=== Section Start ===
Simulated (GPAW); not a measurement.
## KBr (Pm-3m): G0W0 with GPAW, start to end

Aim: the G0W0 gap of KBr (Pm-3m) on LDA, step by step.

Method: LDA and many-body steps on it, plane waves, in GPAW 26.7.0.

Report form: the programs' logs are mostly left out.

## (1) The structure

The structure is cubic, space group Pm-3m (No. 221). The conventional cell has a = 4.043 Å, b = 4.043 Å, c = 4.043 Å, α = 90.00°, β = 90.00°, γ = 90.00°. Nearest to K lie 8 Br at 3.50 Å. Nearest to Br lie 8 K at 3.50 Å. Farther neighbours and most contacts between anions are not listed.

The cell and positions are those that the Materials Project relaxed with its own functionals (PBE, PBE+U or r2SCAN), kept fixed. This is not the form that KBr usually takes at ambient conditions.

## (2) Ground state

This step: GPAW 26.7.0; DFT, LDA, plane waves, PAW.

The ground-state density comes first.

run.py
=== Section End ===

** Work request **
Reproduce the data above exactly, leaving nothing out.

** Task output **
Simulated (GPAW); not a measurement.
## KBr (Pm-3m): G0W0 with GPAW, start to end

Aim: the G0W0 gap of KBr (Pm-3m) on LDA, step by step.

Method: LDA and many-body steps on it, plane waves, in GPAW 26.7.0.

Report form: the programs' logs are mostly left out.

## (1) The structure

The structure is cubic, space group Pm-3m (No. 221). The conventional cell has a = 4.043 Å, b = 4.043 Å, c = 4.043 Å, α = 90.00°, β = 90.00°, γ = 90.00°. Nearest to K lie 8 Br at 3.50 Å. Nearest to Br lie 8 K at 3.50 Å. Farther neighbours and most contacts between anions are not listed.

The cell and positions are those that the Materials Project relaxed with its own functionals (PBE, PBE+U or r2SCAN), kept fixed. This is not the form that KBr usually takes at ambient conditions.

## (2) Ground state

This step: GPAW 26.7.0; DFT, LDA, plane waves, PAW.

The ground-state density comes first.

run.py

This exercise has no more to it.